Each line from the start of the data below through the one containing "Geometry: PBE0-D3(BJ)/ma-def2-SVP." must be reproduced exactly.

Dataset content Block Start

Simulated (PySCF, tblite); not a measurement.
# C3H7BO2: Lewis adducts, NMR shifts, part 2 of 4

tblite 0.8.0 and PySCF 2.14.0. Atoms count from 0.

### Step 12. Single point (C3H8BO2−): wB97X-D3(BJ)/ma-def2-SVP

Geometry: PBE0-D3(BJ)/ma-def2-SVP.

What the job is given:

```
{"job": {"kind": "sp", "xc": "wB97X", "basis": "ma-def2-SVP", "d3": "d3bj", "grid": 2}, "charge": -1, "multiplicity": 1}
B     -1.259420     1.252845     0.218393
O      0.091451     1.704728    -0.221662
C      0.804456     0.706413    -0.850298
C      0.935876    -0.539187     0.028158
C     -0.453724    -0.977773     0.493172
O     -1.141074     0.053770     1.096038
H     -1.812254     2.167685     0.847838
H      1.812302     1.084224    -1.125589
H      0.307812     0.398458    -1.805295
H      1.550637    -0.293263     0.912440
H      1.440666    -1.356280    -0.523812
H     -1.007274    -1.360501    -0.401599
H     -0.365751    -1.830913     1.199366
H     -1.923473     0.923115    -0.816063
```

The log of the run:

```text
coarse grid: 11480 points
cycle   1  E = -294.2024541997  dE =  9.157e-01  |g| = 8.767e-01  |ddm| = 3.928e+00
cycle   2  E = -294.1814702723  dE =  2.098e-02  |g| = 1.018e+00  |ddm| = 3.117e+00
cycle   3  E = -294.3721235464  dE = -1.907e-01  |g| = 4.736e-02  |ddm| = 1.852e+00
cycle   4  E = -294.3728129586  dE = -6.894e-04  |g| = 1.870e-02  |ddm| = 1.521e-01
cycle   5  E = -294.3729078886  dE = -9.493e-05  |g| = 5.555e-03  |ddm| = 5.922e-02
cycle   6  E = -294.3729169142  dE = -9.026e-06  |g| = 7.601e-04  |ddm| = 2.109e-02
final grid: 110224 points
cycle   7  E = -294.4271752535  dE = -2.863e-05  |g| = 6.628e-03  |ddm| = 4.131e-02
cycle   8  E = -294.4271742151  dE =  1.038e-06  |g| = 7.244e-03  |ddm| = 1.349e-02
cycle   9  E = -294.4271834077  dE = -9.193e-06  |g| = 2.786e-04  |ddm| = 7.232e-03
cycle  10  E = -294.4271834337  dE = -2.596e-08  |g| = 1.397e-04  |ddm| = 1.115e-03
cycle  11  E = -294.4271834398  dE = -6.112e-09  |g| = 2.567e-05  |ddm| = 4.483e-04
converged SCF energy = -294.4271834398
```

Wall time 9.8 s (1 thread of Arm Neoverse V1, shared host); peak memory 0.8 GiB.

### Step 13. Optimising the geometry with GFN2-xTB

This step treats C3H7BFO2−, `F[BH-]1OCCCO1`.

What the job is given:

Dataset content Block End

## Written answer
Simulated (PySCF, tblite); not a measurement.
# C3H7BO2: Lewis adducts, NMR shifts, part 2 of 4

tblite 0.8.0 and PySCF 2.14.0. Atoms count from 0.

### Step 12. Single point (C3H8BO2−): wB97X-D3(BJ)/ma-def2-SVP

Geometry: PBE0-D3(BJ)/ma-def2-SVP.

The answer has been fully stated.